*Given information:*
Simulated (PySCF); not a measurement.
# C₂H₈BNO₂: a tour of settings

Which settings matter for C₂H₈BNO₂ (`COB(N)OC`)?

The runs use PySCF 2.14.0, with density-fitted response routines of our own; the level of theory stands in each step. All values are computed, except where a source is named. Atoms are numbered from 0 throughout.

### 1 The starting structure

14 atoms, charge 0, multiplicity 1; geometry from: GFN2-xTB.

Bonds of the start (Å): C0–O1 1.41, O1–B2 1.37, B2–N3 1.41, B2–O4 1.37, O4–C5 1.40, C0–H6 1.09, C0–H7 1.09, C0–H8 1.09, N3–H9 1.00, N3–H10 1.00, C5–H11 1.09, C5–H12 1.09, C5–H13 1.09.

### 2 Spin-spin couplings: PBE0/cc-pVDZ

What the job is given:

*Assignment:* What you return should be the lines from the start of the data through the line with "14 atoms, charge", quoted exactly and nothing more.

*Answer box:*
Simulated (PySCF); not a measurement.
# C₂H₈BNO₂: a tour of settings

Which settings matter for C₂H₈BNO₂ (`COB(N)OC`)?

The runs use PySCF 2.14.0, with density-fitted response routines of our own; the level of theory stands in each step. All values are computed, except where a source is named. Atoms are numbered from 0 throughout.

### 1 The starting structure

14 atoms, charge 0, multiplicity 1; geometry from: GFN2-xTB.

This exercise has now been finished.